START Data
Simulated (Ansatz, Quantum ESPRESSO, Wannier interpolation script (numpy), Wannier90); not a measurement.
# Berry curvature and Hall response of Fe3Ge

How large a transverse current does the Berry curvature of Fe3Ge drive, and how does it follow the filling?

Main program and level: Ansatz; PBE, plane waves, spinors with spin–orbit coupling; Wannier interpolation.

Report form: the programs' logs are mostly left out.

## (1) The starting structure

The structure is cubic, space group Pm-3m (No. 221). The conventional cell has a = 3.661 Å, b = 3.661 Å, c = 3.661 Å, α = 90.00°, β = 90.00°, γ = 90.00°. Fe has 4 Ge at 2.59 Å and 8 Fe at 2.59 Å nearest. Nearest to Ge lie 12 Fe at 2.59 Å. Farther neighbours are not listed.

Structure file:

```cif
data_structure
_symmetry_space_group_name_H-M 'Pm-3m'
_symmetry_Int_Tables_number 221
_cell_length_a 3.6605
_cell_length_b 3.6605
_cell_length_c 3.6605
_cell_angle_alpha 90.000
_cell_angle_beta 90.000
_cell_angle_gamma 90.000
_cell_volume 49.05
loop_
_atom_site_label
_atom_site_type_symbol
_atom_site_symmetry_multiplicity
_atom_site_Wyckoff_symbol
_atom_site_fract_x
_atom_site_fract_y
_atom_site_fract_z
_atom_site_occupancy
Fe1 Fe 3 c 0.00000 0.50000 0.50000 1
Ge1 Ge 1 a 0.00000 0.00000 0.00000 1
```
END Data

*Work instruction*
Reproduce verbatim the range of lines that opens the records and closes with the line containing "## (1) The starting structure". Omit everything after it.

*Exercise response*
Simulated (Ansatz, Quantum ESPRESSO, Wannier interpolation script (numpy), Wannier90); not a measurement.
# Berry curvature and Hall response of Fe3Ge

How large a transverse current does the Berry curvature of Fe3Ge drive, and how does it follow the filling?

Main program and level: Ansatz; PBE, plane waves, spinors with spin–orbit coupling; Wannier interpolation.

Report form: the programs' logs are mostly left out.

## (1) The starting structure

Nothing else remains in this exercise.